§ **SUPPLIED ENTRIES**:
────────────────────

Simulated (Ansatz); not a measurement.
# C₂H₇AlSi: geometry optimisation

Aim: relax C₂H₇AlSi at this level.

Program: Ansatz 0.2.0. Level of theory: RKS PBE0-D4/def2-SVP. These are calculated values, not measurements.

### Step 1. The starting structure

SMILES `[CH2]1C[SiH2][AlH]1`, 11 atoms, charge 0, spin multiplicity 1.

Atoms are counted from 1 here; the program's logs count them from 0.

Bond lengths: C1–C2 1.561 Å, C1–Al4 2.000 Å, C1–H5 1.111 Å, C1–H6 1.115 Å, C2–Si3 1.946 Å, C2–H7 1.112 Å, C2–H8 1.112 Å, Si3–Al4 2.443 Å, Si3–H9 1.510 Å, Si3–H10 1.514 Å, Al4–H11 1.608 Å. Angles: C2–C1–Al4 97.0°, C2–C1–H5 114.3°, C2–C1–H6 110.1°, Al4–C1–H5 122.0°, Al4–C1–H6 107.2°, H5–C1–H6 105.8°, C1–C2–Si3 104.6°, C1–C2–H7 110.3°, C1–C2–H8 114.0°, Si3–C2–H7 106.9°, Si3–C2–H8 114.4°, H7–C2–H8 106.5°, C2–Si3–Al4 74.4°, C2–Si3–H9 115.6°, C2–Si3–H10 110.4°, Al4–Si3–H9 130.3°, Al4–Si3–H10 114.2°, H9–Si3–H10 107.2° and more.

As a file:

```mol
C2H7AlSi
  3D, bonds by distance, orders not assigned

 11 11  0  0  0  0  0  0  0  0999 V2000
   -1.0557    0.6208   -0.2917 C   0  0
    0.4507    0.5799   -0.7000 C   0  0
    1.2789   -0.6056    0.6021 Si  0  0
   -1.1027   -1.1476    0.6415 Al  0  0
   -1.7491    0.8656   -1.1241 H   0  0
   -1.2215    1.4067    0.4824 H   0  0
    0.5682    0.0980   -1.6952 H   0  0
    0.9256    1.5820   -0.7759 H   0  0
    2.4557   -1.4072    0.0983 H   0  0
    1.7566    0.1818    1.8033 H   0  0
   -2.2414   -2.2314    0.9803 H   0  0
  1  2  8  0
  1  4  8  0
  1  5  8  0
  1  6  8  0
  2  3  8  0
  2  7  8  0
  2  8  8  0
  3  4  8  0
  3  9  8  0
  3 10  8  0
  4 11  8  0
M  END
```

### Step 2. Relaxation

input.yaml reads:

────────────────────

§ **ASSIGNMENT**: Set down, from the entries above, exactly the lines from the one with "spin multiplicity 1." up to and including the one with "Atoms are counted", and no other lines.

§ **ANSWER BOX**:
SMILES `[CH2]1C[SiH2][AlH]1`, 11 atoms, charge 0, spin multiplicity 1.

Atoms are counted from 1 here; the program's logs count them from 0.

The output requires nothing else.